__SUPPLIED ENTRIES__.
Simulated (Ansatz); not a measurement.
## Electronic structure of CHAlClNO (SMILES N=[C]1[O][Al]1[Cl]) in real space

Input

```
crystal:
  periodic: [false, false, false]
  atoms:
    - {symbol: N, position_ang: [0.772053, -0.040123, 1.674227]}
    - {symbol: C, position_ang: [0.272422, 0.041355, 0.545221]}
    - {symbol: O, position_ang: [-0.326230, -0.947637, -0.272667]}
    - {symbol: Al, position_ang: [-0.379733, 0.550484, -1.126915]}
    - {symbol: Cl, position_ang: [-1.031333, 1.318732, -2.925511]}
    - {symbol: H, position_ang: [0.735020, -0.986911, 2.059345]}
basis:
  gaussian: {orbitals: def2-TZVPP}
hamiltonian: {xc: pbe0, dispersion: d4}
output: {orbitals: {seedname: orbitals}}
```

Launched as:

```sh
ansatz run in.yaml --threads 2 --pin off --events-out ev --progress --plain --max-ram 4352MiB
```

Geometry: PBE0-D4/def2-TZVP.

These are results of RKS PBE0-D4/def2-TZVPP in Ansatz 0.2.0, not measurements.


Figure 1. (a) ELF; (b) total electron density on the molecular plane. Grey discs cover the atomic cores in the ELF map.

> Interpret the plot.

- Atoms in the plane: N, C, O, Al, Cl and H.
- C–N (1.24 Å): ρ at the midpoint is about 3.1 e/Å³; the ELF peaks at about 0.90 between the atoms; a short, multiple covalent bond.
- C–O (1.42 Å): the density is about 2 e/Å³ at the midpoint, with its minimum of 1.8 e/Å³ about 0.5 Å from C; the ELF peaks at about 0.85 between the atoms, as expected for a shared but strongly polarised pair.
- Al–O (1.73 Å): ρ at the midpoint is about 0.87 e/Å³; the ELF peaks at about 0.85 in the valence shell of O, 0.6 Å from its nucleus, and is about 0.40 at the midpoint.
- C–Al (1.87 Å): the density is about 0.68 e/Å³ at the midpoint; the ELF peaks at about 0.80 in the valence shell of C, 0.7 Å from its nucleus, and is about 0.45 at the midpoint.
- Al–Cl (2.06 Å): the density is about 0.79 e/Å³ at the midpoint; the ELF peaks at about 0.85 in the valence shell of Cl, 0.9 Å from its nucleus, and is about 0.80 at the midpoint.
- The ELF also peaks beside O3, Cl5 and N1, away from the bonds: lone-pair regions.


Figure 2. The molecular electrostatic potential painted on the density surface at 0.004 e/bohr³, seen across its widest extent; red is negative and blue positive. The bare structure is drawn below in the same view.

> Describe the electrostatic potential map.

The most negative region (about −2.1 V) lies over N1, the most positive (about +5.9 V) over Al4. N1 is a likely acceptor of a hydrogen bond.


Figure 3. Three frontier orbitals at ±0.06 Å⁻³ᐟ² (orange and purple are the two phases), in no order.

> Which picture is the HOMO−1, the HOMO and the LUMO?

__WORK ORDER__.
Restate the material word for word, but only from its first line through the line containing "These are results".

__EXERCISE ANSWER__.
Simulated (Ansatz); not a measurement.
## Electronic structure of CHAlClNO (SMILES N=[C]1[O][Al]1[Cl]) in real space

Input

```
crystal:
  periodic: [false, false, false]
  atoms:
    - {symbol: N, position_ang: [0.772053, -0.040123, 1.674227]}
    - {symbol: C, position_ang: [0.272422, 0.041355, 0.545221]}
    - {symbol: O, position_ang: [-0.326230, -0.947637, -0.272667]}
    - {symbol: Al, position_ang: [-0.379733, 0.550484, -1.126915]}
    - {symbol: Cl, position_ang: [-1.031333, 1.318732, -2.925511]}
    - {symbol: H, position_ang: [0.735020, -0.986911, 2.059345]}
basis:
  gaussian: {orbitals: def2-TZVPP}
hamiltonian: {xc: pbe0, dispersion: d4}
output: {orbitals: {seedname: orbitals}}
```

Launched as:

```sh
ansatz run in.yaml --threads 2 --pin off --events-out ev --progress --plain --max-ram 4352MiB
```

Geometry: PBE0-D4/def2-TZVP.

These are results of RKS PBE0-D4/def2-TZVPP in Ansatz 0.2.0, not measurements.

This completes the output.